** Work task **
Would you set down every entry again, exactly as written?

━━━━━━━━━━

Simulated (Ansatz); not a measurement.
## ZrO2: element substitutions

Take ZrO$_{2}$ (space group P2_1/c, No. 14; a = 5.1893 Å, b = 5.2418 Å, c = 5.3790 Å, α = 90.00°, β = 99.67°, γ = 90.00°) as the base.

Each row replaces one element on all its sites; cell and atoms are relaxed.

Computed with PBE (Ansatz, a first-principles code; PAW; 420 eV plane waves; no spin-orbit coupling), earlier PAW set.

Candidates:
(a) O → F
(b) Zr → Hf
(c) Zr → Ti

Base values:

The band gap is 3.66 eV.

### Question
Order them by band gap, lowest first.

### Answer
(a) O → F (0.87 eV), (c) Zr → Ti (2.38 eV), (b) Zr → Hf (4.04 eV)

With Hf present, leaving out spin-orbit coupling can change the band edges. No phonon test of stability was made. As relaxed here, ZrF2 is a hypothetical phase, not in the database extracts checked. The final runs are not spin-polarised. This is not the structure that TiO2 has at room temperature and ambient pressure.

━━━━━━━━━━

** Worked solution **
Simulated (Ansatz); not a measurement.
## ZrO2: element substitutions

Take ZrO$_{2}$ (space group P2_1/c, No. 14; a = 5.1893 Å, b = 5.2418 Å, c = 5.3790 Å, α = 90.00°, β = 99.67°, γ = 90.00°) as the base.

Each row replaces one element on all its sites; cell and atoms are relaxed.

Computed with PBE (Ansatz, a first-principles code; PAW; 420 eV plane waves; no spin-orbit coupling), earlier PAW set.

Candidates:
(a) O → F
(b) Zr → Hf
(c) Zr → Ti

Base values:

The band gap is 3.66 eV.

### Question
Order them by band gap, lowest first.

### Answer
(a) O → F (0.87 eV), (c) Zr → Ti (2.38 eV), (b) Zr → Hf (4.04 eV)

With Hf present, leaving out spin-orbit coupling can change the band edges. No phonon test of stability was made. As relaxed here, ZrF2 is a hypothetical phase, not in the database extracts checked. The final runs are not spin-polarised. This is not the structure that TiO2 has at room temperature and ambient pressure.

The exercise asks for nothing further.